### Data for review
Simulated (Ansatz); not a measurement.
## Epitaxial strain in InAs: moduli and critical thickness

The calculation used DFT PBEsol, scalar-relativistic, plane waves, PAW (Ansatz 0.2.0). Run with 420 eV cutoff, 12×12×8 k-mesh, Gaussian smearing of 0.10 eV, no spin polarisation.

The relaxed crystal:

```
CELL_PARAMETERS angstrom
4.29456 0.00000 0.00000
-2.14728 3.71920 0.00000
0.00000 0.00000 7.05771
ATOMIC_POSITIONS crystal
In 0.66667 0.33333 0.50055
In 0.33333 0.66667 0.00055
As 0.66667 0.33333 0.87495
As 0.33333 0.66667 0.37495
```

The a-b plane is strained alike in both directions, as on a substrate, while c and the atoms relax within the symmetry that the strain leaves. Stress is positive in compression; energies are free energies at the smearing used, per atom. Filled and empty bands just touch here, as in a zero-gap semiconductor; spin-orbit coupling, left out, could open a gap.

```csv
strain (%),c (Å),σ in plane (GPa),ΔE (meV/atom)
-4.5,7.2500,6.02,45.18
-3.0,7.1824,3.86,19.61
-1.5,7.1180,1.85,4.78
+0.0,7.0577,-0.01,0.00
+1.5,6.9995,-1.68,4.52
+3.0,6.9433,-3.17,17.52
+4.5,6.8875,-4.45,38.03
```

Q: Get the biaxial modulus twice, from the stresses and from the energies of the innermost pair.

### Work instruction
The listing above is to be written out again word for word.

### Problem solution
Simulated (Ansatz); not a measurement.
## Epitaxial strain in InAs: moduli and critical thickness

The calculation used DFT PBEsol, scalar-relativistic, plane waves, PAW (Ansatz 0.2.0). Run with 420 eV cutoff, 12×12×8 k-mesh, Gaussian smearing of 0.10 eV, no spin polarisation.

The relaxed crystal:

```
CELL_PARAMETERS angstrom
4.29456 0.00000 0.00000
-2.14728 3.71920 0.00000
0.00000 0.00000 7.05771
ATOMIC_POSITIONS crystal
In 0.66667 0.33333 0.50055
In 0.33333 0.66667 0.00055
As 0.66667 0.33333 0.87495
As 0.33333 0.66667 0.37495
```

The a-b plane is strained alike in both directions, as on a substrate, while c and the atoms relax within the symmetry that the strain leaves. Stress is positive in compression; energies are free energies at the smearing used, per atom. Filled and empty bands just touch here, as in a zero-gap semiconductor; spin-orbit coupling, left out, could open a gap.

```csv
strain (%),c (Å),σ in plane (GPa),ΔE (meV/atom)
-4.5,7.2500,6.02,45.18
-3.0,7.1824,3.86,19.61
-1.5,7.1180,1.85,4.78
+0.0,7.0577,-0.01,0.00
+1.5,6.9995,-1.68,4.52
+3.0,6.9433,-3.17,17.52
+4.5,6.8875,-4.45,38.03
```

Q: Get the biaxial modulus twice, from the stresses and from the energies of the innermost pair.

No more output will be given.